ENTRIES SUPPLIED ▸
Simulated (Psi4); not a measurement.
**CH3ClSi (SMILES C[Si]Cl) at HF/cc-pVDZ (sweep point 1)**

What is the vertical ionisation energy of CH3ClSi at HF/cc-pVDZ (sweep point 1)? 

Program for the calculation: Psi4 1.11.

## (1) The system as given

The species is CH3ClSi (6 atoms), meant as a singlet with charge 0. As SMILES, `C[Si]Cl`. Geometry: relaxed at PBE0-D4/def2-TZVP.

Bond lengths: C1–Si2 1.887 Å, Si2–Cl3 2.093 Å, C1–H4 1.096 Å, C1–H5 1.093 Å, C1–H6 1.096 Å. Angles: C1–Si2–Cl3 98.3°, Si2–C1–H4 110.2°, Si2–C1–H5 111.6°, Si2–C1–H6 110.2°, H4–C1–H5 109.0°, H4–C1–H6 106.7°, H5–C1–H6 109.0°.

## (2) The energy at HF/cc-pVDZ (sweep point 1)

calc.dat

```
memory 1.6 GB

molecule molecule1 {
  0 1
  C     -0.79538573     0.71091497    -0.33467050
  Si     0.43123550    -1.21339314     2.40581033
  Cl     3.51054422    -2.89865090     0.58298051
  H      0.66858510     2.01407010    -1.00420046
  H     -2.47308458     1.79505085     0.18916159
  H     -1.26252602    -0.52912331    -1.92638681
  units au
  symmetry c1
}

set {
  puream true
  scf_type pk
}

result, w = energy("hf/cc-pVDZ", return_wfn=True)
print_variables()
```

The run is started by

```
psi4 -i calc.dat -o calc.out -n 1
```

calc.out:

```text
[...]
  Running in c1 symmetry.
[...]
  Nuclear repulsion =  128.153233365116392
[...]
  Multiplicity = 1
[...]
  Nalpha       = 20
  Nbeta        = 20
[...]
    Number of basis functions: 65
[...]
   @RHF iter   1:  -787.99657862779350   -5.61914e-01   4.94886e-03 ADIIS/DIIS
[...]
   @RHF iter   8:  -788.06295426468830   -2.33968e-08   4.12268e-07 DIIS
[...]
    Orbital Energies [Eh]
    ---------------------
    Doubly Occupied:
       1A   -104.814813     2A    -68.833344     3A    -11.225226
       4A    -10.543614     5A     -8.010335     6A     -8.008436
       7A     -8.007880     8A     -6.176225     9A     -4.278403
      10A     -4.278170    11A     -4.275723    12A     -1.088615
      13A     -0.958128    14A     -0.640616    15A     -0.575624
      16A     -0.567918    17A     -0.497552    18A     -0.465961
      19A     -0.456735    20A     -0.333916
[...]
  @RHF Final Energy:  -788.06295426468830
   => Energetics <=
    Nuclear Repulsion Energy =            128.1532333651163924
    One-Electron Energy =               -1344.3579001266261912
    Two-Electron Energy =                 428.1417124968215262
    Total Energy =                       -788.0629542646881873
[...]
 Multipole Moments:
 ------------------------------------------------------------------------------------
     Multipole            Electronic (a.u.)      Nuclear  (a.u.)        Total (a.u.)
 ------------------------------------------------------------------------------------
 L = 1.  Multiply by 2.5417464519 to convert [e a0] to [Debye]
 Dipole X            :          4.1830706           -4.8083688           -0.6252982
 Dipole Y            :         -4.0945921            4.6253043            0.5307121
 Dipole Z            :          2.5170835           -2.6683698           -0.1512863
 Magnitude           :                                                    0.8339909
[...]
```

REQUIRED ACTION ▸
Your output should be the listing's lines, exact and complete, from its first line to the line that contains "Bond lengths: C1–Si2", inclusive.

RESPONSE ▸
Simulated (Psi4); not a measurement.
**CH3ClSi (SMILES C[Si]Cl) at HF/cc-pVDZ (sweep point 1)**

What is the vertical ionisation energy of CH3ClSi at HF/cc-pVDZ (sweep point 1)? 

Program for the calculation: Psi4 1.11.

## (1) The system as given

The species is CH3ClSi (6 atoms), meant as a singlet with charge 0. As SMILES, `C[Si]Cl`. Geometry: relaxed at PBE0-D4/def2-TZVP.

Bond lengths: C1–Si2 1.887 Å, Si2–Cl3 2.093 Å, C1–H4 1.096 Å, C1–H5 1.093 Å, C1–H6 1.096 Å. Angles: C1–Si2–Cl3 98.3°, Si2–C1–H4 110.2°, Si2–C1–H5 111.6°, Si2–C1–H6 110.2°, H4–C1–H5 109.0°, H4–C1–H6 106.7°, H5–C1–H6 109.0°.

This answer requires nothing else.